◆ **RECORD EXCERPTS**:
━━━━━━━━━━━━━━━━━━━━━━━━━━━━━━

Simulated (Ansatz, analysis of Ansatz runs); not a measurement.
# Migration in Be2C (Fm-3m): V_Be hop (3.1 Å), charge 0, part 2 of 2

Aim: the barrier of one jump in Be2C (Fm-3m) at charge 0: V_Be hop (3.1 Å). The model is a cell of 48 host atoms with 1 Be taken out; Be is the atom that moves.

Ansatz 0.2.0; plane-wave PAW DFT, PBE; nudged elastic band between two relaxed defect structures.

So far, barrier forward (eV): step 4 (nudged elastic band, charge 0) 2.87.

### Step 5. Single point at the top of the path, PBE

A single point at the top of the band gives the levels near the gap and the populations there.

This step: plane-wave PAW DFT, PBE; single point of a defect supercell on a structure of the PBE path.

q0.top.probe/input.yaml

━━━━━━━━━━━━━━━━━━━━━━━━━━━━━━

◆ **WORK INSTRUCTION**: If a line comes after the one that contains "This step: plane-wave", leave it out; return every line of the entries up to that point exactly, starting with the first, with that line included.

◆ **TASK OUTPUT**:
Simulated (Ansatz, analysis of Ansatz runs); not a measurement.
# Migration in Be2C (Fm-3m): V_Be hop (3.1 Å), charge 0, part 2 of 2

Aim: the barrier of one jump in Be2C (Fm-3m) at charge 0: V_Be hop (3.1 Å). The model is a cell of 48 host atoms with 1 Be taken out; Be is the atom that moves.

Ansatz 0.2.0; plane-wave PAW DFT, PBE; nudged elastic band between two relaxed defect structures.

So far, barrier forward (eV): step 4 (nudged elastic band, charge 0) 2.87.

### Step 5. Single point at the top of the path, PBE

A single point at the top of the band gives the levels near the gap and the populations there.

This step: plane-wave PAW DFT, PBE; single point of a defect supercell on a structure of the PBE path.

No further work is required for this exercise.